_Task item:_ Write out all of the entries, matching the original exactly.

_Data for analysis:_
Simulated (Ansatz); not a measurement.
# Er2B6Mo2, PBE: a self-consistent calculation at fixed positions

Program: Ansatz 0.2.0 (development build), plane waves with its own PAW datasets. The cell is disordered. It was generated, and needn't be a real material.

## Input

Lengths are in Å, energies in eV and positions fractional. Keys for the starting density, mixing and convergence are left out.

_Problem solution:_
Simulated (Ansatz); not a measurement.
# Er2B6Mo2, PBE: a self-consistent calculation at fixed positions

Program: Ansatz 0.2.0 (development build), plane waves with its own PAW datasets. The cell is disordered. It was generated, and needn't be a real material.

## Input

Lengths are in Å, energies in eV and positions fractional. Keys for the starting density, mixing and convergence are left out.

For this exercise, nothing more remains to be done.